======
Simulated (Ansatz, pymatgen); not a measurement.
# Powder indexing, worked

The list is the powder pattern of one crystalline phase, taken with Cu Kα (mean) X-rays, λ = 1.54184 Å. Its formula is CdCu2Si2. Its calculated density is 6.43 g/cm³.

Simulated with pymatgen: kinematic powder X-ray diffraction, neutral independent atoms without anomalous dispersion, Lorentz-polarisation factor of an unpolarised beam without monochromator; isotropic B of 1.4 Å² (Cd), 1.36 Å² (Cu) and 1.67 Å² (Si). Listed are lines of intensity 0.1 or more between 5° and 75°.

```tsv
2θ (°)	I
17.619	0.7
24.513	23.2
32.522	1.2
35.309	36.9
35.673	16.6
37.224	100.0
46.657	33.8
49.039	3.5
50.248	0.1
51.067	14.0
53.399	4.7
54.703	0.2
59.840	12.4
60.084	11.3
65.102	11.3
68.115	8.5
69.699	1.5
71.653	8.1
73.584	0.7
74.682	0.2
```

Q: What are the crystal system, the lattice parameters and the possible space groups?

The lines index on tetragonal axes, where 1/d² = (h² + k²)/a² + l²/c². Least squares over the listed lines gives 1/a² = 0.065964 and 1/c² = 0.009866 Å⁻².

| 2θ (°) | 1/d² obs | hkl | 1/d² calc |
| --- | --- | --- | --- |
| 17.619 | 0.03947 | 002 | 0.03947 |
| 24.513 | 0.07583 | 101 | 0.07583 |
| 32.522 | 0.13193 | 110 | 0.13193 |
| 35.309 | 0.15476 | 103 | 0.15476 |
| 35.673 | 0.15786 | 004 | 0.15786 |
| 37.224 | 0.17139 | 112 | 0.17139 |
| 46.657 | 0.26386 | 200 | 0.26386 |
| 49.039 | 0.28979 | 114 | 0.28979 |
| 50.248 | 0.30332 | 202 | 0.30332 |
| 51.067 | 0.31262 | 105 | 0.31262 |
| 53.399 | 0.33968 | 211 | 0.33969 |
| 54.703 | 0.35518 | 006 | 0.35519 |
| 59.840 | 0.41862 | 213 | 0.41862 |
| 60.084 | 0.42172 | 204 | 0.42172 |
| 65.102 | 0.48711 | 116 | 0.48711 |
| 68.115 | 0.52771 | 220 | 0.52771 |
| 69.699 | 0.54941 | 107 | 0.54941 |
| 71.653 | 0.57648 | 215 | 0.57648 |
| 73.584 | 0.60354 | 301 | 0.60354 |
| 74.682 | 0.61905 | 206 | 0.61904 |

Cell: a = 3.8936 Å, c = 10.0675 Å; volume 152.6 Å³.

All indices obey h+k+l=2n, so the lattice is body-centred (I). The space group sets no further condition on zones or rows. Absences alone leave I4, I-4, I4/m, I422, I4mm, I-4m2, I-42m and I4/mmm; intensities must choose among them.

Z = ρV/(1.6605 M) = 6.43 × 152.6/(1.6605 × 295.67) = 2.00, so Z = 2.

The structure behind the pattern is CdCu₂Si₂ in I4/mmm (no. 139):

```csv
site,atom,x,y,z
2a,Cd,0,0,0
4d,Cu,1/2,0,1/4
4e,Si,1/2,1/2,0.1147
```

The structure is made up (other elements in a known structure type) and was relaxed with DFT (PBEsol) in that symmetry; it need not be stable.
======

Action item:
Considering only the material above, set down every line from the one with "002 | 0.03947 |" to the one with "Cell: a = 3.8936", inclusive, exactly as written.

Exercise solution:
| 17.619 | 0.03947 | 002 | 0.03947 |
| 24.513 | 0.07583 | 101 | 0.07583 |
| 32.522 | 0.13193 | 110 | 0.13193 |
| 35.309 | 0.15476 | 103 | 0.15476 |
| 35.673 | 0.15786 | 004 | 0.15786 |
| 37.224 | 0.17139 | 112 | 0.17139 |
| 46.657 | 0.26386 | 200 | 0.26386 |
| 49.039 | 0.28979 | 114 | 0.28979 |
| 50.248 | 0.30332 | 202 | 0.30332 |
| 51.067 | 0.31262 | 105 | 0.31262 |
| 53.399 | 0.33968 | 211 | 0.33969 |
| 54.703 | 0.35518 | 006 | 0.35519 |
| 59.840 | 0.41862 | 213 | 0.41862 |
| 60.084 | 0.42172 | 204 | 0.42172 |
| 65.102 | 0.48711 | 116 | 0.48711 |
| 68.115 | 0.52771 | 220 | 0.52771 |
| 69.699 | 0.54941 | 107 | 0.54941 |
| 71.653 | 0.57648 | 215 | 0.57648 |
| 73.584 | 0.60354 | 301 | 0.60354 |
| 74.682 | 0.61905 | 206 | 0.61904 |

Cell: a = 3.8936 Å, c = 10.0675 Å; volume 152.6 Å³.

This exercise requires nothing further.